MATERIAL SUPPLIED:
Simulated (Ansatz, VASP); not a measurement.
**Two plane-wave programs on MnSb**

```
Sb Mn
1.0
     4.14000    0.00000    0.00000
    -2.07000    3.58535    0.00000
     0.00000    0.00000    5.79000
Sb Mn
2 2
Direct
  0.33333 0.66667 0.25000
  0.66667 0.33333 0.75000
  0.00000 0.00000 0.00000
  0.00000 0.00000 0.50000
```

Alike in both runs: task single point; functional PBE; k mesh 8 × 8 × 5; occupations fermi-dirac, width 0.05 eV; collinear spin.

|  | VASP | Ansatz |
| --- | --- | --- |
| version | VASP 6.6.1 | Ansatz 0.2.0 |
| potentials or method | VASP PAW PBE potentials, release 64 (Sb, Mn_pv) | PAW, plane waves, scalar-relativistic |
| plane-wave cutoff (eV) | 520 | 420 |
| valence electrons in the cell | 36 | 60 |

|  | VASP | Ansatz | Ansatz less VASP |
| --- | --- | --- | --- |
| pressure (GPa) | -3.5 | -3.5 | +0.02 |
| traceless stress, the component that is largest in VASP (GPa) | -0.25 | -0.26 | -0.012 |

WORK TASK: Take the lines from the first line of the listing up to and including the line with "Ansatz 0.2.0 |" and give them again exactly.

WRITTEN ANSWER:
Simulated (Ansatz, VASP); not a measurement.
**Two plane-wave programs on MnSb**

```
Sb Mn
1.0
     4.14000    0.00000    0.00000
    -2.07000    3.58535    0.00000
     0.00000    0.00000    5.79000
Sb Mn
2 2
Direct
  0.33333 0.66667 0.25000
  0.66667 0.33333 0.75000
  0.00000 0.00000 0.00000
  0.00000 0.00000 0.50000
```

Alike in both runs: task single point; functional PBE; k mesh 8 × 8 × 5; occupations fermi-dirac, width 0.05 eV; collinear spin.

|  | VASP | Ansatz |
| --- | --- | --- |
| version | VASP 6.6.1 | Ansatz 0.2.0 |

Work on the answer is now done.